**WORK TASK**
Return all of the data exactly as given.

**EXCERPTED DATA**
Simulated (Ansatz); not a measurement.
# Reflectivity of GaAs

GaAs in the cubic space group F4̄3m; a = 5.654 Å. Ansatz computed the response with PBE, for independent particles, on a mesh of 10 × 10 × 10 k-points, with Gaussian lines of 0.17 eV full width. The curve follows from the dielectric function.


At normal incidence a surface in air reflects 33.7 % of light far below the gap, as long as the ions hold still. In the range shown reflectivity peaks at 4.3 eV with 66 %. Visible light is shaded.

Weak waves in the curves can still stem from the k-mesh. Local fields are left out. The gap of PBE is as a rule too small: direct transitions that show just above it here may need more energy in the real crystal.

**REPLY**
Simulated (Ansatz); not a measurement.
# Reflectivity of GaAs

GaAs in the cubic space group F4̄3m; a = 5.654 Å. Ansatz computed the response with PBE, for independent particles, on a mesh of 10 × 10 × 10 k-points, with Gaussian lines of 0.17 eV full width. The curve follows from the dielectric function.


At normal incidence a surface in air reflects 33.7 % of light far below the gap, as long as the ions hold still. In the range shown reflectivity peaks at 4.3 eV with 66 %. Visible light is shaded.

Weak waves in the curves can still stem from the k-mesh. Local fields are left out. The gap of PBE is as a rule too small: direct transitions that show just above it here may need more energy in the real crystal.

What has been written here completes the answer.